**ACTION ITEM**
Each line from the start of the data below through the one containing "Aim: find the" must be reproduced exactly.

**RAW DATA**
>>>

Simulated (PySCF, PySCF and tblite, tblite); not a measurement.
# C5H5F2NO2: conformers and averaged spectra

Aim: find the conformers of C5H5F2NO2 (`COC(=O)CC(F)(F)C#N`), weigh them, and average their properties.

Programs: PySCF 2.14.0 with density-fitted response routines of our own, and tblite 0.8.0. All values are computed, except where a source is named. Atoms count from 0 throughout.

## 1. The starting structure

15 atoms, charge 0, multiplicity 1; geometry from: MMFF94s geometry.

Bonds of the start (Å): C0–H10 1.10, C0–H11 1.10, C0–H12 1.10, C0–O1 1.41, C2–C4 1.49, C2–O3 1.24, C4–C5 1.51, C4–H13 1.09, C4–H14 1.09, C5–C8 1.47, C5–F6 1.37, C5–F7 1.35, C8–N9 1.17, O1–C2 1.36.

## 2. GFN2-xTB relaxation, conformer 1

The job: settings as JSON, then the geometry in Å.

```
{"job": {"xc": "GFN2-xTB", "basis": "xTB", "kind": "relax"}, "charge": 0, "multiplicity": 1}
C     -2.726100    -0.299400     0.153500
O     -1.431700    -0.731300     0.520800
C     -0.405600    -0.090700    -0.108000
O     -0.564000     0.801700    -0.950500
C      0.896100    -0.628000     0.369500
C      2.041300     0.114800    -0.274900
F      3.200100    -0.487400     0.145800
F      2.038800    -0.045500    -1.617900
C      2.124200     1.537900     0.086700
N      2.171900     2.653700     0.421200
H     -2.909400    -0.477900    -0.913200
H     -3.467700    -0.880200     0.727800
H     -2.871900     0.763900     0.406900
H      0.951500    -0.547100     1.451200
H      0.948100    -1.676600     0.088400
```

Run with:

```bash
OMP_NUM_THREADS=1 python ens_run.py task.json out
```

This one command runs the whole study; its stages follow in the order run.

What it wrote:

<<<

**ANSWER SECTION**
Simulated (PySCF, PySCF and tblite, tblite); not a measurement.
# C5H5F2NO2: conformers and averaged spectra

Aim: find the conformers of C5H5F2NO2 (`COC(=O)CC(F)(F)C#N`), weigh them, and average their properties.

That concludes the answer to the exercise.